Look through the listing below and write out exactly the lines from the line with "shared host |" to the line with "A: 6.46 eV at", both included, and no others.

◆ RAW DATA:

************

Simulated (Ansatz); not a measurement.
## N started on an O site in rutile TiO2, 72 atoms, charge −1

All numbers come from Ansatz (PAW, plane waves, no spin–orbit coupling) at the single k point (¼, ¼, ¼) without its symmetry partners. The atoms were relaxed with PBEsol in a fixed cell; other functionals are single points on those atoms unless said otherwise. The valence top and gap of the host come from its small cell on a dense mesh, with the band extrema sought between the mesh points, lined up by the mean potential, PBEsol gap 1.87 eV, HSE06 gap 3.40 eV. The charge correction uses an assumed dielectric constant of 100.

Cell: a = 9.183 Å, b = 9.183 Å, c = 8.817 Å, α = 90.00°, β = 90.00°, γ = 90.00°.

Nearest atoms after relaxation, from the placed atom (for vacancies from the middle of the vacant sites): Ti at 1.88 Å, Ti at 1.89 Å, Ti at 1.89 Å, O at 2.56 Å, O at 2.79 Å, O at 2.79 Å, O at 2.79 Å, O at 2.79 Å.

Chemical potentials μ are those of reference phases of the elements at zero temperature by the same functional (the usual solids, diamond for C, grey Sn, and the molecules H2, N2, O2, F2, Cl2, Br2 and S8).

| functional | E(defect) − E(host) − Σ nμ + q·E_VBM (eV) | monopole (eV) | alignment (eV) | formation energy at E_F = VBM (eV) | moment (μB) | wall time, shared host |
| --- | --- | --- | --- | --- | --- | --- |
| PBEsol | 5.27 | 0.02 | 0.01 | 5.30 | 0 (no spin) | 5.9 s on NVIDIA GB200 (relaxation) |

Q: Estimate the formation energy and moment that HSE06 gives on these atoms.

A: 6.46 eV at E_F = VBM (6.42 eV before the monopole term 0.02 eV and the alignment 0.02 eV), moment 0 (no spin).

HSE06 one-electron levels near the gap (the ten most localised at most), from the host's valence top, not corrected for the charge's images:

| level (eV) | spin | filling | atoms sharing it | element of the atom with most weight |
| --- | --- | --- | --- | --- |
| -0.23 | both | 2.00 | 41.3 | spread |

************

◆ EXPECTED ANSWER:
| functional | E(defect) − E(host) − Σ nμ + q·E_VBM (eV) | monopole (eV) | alignment (eV) | formation energy at E_F = VBM (eV) | moment (μB) | wall time, shared host |
| --- | --- | --- | --- | --- | --- | --- |
| PBEsol | 5.27 | 0.02 | 0.01 | 5.30 | 0 (no spin) | 5.9 s on NVIDIA GB200 (relaxation) |

Q: Estimate the formation energy and moment that HSE06 gives on these atoms.

A: 6.46 eV at E_F = VBM (6.42 eV before the monopole term 0.02 eV and the alignment 0.02 eV), moment 0 (no spin).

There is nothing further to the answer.